> [Assignment]: Below this line is the material. Write out only its lines from the one containing "C positive) |" through the one containing "constants | 259 K |", both kept, exactly.

▼▼▼
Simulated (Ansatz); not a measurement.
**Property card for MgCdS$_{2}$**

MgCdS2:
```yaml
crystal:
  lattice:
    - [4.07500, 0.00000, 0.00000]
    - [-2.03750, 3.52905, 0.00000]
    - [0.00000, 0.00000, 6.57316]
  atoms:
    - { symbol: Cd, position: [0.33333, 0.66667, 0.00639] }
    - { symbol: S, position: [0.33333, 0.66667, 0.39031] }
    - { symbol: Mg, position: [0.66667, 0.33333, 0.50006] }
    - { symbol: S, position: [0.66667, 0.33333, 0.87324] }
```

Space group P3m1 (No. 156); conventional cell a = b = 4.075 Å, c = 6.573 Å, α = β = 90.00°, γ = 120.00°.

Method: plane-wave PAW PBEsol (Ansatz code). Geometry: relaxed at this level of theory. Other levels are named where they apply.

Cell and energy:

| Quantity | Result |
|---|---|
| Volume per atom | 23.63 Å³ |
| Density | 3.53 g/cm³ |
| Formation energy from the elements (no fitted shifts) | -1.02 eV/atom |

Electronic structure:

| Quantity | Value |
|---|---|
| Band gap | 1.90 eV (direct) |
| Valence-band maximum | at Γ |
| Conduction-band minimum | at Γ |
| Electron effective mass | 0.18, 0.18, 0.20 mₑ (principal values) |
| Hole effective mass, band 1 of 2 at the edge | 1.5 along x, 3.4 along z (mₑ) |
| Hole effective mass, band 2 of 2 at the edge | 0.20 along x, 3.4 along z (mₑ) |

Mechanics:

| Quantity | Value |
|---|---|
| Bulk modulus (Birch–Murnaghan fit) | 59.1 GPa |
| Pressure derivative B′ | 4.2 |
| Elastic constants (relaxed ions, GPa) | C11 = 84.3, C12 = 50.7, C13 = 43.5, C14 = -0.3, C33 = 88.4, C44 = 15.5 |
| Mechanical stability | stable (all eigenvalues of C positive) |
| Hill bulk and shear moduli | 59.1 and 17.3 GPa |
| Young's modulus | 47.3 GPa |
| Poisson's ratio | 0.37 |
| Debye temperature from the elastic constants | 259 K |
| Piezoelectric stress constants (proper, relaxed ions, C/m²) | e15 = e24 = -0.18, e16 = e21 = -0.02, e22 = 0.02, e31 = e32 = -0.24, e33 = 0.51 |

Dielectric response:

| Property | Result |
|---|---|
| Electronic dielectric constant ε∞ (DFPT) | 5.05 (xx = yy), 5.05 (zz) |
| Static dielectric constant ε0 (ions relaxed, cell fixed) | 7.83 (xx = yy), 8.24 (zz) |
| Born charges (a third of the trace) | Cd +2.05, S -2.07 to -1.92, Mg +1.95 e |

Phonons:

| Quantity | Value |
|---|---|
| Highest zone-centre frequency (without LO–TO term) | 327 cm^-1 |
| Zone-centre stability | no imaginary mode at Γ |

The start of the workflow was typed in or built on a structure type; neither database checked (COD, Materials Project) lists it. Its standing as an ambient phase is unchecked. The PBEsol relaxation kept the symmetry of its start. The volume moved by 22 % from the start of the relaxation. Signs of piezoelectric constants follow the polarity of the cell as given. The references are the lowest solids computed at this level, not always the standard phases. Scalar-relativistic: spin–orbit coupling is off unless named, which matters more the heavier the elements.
▲▲▲

> [Solution]:
| Mechanical stability | stable (all eigenvalues of C positive) |
| Hill bulk and shear moduli | 59.1 and 17.3 GPa |
| Young's modulus | 47.3 GPa |
| Poisson's ratio | 0.37 |
| Debye temperature from the elastic constants | 259 K |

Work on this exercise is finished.